> **Information provided**
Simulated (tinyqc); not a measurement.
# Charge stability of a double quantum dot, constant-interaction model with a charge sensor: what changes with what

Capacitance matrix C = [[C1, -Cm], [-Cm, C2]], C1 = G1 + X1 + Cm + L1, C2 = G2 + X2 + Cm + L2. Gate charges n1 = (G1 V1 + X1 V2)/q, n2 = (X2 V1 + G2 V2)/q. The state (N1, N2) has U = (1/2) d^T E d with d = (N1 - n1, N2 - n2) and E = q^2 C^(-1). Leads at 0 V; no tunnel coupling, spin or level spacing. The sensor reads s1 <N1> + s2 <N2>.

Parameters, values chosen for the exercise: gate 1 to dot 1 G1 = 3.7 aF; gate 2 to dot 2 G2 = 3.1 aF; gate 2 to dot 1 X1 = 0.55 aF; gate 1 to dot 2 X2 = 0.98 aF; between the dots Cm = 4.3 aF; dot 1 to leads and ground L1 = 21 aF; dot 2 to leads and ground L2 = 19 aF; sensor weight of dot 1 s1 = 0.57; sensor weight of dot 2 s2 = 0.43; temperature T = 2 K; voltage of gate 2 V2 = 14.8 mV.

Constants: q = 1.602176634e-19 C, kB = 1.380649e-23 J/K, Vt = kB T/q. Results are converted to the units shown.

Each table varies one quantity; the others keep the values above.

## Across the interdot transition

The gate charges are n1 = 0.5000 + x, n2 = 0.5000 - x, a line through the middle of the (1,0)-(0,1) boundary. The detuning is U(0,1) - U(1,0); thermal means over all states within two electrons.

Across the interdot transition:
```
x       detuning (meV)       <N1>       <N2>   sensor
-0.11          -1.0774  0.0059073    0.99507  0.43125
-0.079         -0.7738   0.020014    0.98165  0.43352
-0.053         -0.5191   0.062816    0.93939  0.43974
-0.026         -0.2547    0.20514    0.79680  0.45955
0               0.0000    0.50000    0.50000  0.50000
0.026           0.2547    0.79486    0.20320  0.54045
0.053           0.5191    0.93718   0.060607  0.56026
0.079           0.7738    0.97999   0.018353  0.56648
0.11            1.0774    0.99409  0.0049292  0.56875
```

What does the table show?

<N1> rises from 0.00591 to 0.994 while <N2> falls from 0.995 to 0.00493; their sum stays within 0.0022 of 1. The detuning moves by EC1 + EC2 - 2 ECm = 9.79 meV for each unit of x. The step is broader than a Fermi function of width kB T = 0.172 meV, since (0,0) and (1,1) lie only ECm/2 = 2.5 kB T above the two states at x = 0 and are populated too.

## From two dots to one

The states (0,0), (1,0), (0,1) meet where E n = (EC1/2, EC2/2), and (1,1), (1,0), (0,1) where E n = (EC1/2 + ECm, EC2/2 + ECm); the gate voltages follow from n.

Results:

> **Required action**
Starting at the first line of the listing, retype every line up to and including the one with "# Charge stability".

> **Your solution**
Simulated (tinyqc); not a measurement.
# Charge stability of a double quantum dot, constant-interaction model with a charge sensor: what changes with what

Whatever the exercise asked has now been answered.